* [Assignment] Give back the entries exactly, ending with the "OSZICAR of a" line.

————————

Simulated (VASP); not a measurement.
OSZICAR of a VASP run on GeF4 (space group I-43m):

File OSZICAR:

————————

* [Exercise output]
Simulated (VASP); not a measurement.
OSZICAR of a VASP run on GeF4 (space group I-43m):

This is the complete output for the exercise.